[Task item]
This exercise requires every record to be repeated exactly.

═══ Data extract

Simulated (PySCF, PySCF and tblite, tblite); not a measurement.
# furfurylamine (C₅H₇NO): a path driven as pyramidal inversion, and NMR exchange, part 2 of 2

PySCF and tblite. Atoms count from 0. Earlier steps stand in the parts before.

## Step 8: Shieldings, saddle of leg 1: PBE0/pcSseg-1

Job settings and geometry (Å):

══════

[Task output]
Simulated (PySCF, PySCF and tblite, tblite); not a measurement.
# furfurylamine (C₅H₇NO): a path driven as pyramidal inversion, and NMR exchange, part 2 of 2

PySCF and tblite. Atoms count from 0. Earlier steps stand in the parts before.

## Step 8: Shieldings, saddle of leg 1: PBE0/pcSseg-1

Job settings and geometry (Å):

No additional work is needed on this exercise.